Assignment - Repeat the data in full. No line may differ from the original.

Dataset content -
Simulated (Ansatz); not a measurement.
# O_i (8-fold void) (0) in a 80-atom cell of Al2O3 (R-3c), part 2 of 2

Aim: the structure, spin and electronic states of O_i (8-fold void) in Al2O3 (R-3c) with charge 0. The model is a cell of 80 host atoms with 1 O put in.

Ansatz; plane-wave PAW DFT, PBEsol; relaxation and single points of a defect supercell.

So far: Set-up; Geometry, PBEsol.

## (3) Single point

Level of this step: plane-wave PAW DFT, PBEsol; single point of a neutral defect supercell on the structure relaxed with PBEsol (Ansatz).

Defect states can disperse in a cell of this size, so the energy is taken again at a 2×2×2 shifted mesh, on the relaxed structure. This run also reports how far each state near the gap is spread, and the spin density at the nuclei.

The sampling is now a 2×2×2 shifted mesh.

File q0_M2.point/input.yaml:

Your solution -
Simulated (Ansatz); not a measurement.
# O_i (8-fold void) (0) in a 80-atom cell of Al2O3 (R-3c), part 2 of 2

Aim: the structure, spin and electronic states of O_i (8-fold void) in Al2O3 (R-3c) with charge 0. The model is a cell of 80 host atoms with 1 O put in.

Ansatz; plane-wave PAW DFT, PBEsol; relaxation and single points of a defect supercell.

So far: Set-up; Geometry, PBEsol.

## (3) Single point

Level of this step: plane-wave PAW DFT, PBEsol; single point of a neutral defect supercell on the structure relaxed with PBEsol (Ansatz).

Defect states can disperse in a cell of this size, so the energy is taken again at a 2×2×2 shifted mesh, on the relaxed structure. This run also reports how far each state near the gap is spread, and the spin density at the nuclei.

The sampling is now a 2×2×2 shifted mesh.

File q0_M2.point/input.yaml:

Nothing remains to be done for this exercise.